Task item » Repeat exactly the lines from the start of the material below up to and including the "Solution. Run 1: converged" line.

╔══
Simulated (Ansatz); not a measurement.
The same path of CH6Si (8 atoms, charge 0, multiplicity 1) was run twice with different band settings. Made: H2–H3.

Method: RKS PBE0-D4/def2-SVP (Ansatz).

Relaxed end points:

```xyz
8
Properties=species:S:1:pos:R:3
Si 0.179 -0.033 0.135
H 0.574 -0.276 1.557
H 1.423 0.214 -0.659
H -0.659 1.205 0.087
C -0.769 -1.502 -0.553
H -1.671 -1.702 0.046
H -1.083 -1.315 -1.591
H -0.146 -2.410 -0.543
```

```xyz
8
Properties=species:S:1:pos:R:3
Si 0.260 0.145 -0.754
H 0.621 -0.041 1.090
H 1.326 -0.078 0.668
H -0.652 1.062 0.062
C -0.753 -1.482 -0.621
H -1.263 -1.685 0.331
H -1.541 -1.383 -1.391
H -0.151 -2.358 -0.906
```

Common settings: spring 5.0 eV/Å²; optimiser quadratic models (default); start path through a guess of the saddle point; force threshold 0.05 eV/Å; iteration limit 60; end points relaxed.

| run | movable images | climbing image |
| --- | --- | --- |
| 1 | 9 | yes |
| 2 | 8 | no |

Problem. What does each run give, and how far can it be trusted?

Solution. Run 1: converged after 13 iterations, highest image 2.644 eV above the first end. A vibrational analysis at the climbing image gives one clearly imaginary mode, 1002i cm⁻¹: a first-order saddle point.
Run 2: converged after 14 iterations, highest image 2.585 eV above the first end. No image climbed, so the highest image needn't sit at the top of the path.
╚══

Response »
Simulated (Ansatz); not a measurement.
The same path of CH6Si (8 atoms, charge 0, multiplicity 1) was run twice with different band settings. Made: H2–H3.

Method: RKS PBE0-D4/def2-SVP (Ansatz).

Relaxed end points:

```xyz
8
Properties=species:S:1:pos:R:3
Si 0.179 -0.033 0.135
H 0.574 -0.276 1.557
H 1.423 0.214 -0.659
H -0.659 1.205 0.087
C -0.769 -1.502 -0.553
H -1.671 -1.702 0.046
H -1.083 -1.315 -1.591
H -0.146 -2.410 -0.543
```

```xyz
8
Properties=species:S:1:pos:R:3
Si 0.260 0.145 -0.754
H 0.621 -0.041 1.090
H 1.326 -0.078 0.668
H -0.652 1.062 0.062
C -0.753 -1.482 -0.621
H -1.263 -1.685 0.331
H -1.541 -1.383 -1.391
H -0.151 -2.358 -0.906
```

Common settings: spring 5.0 eV/Å²; optimiser quadratic models (default); start path through a guess of the saddle point; force threshold 0.05 eV/Å; iteration limit 60; end points relaxed.

| run | movable images | climbing image |
| --- | --- | --- |
| 1 | 9 | yes |
| 2 | 8 | no |

Problem. What does each run give, and how far can it be trusted?

Solution. Run 1: converged after 13 iterations, highest image 2.644 eV above the first end. A vibrational analysis at the climbing image gives one clearly imaginary mode, 1002i cm⁻¹: a first-order saddle point.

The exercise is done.